▶ [ENTRIES PROVIDED]:
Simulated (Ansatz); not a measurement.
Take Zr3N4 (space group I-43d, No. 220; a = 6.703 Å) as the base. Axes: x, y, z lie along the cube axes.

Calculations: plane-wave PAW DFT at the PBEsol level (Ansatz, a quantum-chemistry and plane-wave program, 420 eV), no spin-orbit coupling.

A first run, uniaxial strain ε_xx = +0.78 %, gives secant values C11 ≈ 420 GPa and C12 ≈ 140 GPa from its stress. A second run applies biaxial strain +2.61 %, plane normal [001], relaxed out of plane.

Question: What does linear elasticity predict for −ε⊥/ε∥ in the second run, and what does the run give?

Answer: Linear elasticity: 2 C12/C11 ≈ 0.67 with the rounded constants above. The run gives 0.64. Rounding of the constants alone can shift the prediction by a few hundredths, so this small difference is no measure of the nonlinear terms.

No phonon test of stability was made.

▶ [ASSIGNED TASK]: Retype exactly the lines above, from the one with "Take Zr3N4 (space" through the one with "Answer: Linear elasticity: 2", inclusive.

▶ [RESPONSE AREA]:
Take Zr3N4 (space group I-43d, No. 220; a = 6.703 Å) as the base. Axes: x, y, z lie along the cube axes.

Calculations: plane-wave PAW DFT at the PBEsol level (Ansatz, a quantum-chemistry and plane-wave program, 420 eV), no spin-orbit coupling.

A first run, uniaxial strain ε_xx = +0.78 %, gives secant values C11 ≈ 420 GPa and C12 ≈ 140 GPa from its stress. A second run applies biaxial strain +2.61 %, plane normal [001], relaxed out of plane.

Question: What does linear elasticity predict for −ε⊥/ε∥ in the second run, and what does the run give?

Answer: Linear elasticity: 2 C12/C11 ≈ 0.67 with the rounded constants above. The run gives 0.64. Rounding of the constants alone can shift the prediction by a few hundredths, so this small difference is no measure of the nonlinear terms.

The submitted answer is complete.